Work order: Each entry in the material below should be copied without any alteration.

Information provided:
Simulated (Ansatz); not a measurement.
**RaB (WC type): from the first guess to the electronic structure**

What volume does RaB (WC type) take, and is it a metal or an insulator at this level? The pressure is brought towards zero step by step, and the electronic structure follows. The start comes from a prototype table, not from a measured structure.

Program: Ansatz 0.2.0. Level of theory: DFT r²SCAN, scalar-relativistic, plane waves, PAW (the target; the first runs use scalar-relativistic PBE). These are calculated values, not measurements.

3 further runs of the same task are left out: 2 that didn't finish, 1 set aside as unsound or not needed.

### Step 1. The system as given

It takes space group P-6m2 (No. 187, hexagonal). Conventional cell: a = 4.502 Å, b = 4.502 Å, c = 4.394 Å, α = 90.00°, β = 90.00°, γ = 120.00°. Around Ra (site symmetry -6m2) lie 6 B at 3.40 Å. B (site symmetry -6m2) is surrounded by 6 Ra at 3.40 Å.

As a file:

Exercise response:
Simulated (Ansatz); not a measurement.
**RaB (WC type): from the first guess to the electronic structure**

What volume does RaB (WC type) take, and is it a metal or an insulator at this level? The pressure is brought towards zero step by step, and the electronic structure follows. The start comes from a prototype table, not from a measured structure.

Program: Ansatz 0.2.0. Level of theory: DFT r²SCAN, scalar-relativistic, plane waves, PAW (the target; the first runs use scalar-relativistic PBE). These are calculated values, not measurements.

3 further runs of the same task are left out: 2 that didn't finish, 1 set aside as unsound or not needed.

### Step 1. The system as given

It takes space group P-6m2 (No. 187, hexagonal). Conventional cell: a = 4.502 Å, b = 4.502 Å, c = 4.394 Å, α = 90.00°, β = 90.00°, γ = 120.00°. Around Ra (site symmetry -6m2) lie 6 B at 3.40 Å. B (site symmetry -6m2) is surrounded by 6 Ra at 3.40 Å.

As a file:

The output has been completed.